Action item:
Although the data below holds other lines too, output only those from the line with "## (2) Relaxing the atoms" up to and including the line with "Forces are removed", exactly as they appear.

Entries provided:
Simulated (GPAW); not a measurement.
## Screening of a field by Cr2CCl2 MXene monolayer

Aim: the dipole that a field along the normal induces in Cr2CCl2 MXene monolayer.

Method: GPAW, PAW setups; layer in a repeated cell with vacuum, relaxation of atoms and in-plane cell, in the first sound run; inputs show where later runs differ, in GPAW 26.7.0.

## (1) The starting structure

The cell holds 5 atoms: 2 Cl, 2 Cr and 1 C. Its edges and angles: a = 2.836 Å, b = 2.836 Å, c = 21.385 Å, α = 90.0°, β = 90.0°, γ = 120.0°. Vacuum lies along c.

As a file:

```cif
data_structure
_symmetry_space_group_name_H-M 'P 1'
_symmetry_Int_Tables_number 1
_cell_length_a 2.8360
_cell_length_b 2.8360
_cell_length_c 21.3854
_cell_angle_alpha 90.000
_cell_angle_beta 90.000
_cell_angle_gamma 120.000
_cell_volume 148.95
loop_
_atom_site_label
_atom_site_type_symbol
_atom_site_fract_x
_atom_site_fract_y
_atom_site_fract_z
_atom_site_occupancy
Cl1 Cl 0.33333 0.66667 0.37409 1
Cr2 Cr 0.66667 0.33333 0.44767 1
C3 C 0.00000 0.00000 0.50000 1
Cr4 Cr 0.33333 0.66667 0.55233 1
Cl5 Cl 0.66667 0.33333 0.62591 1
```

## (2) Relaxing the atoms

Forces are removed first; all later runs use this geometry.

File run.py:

Written reply:
## (2) Relaxing the atoms

Forces are removed first; all later runs use this geometry.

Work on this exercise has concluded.